Provided data:
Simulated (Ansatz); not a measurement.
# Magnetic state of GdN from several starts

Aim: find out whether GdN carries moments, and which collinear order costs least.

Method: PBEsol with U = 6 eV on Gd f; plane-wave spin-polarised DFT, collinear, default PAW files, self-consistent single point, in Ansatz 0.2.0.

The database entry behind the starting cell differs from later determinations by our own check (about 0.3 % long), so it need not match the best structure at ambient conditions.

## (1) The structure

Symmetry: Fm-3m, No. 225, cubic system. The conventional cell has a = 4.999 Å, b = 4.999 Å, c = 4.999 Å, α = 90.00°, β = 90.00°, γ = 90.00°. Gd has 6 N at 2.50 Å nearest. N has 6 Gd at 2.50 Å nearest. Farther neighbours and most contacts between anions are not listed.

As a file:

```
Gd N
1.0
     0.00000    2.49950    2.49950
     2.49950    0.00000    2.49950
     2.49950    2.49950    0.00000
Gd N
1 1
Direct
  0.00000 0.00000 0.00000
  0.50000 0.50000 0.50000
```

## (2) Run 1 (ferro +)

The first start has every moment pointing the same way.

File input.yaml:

Activity: Exactly the lines from the start of the entries through the one bearing "Method: PBEsol with" are to be output, with both ends included.

Answer space:
Simulated (Ansatz); not a measurement.
# Magnetic state of GdN from several starts

Aim: find out whether GdN carries moments, and which collinear order costs least.

Method: PBEsol with U = 6 eV on Gd f; plane-wave spin-polarised DFT, collinear, default PAW files, self-consistent single point, in Ansatz 0.2.0.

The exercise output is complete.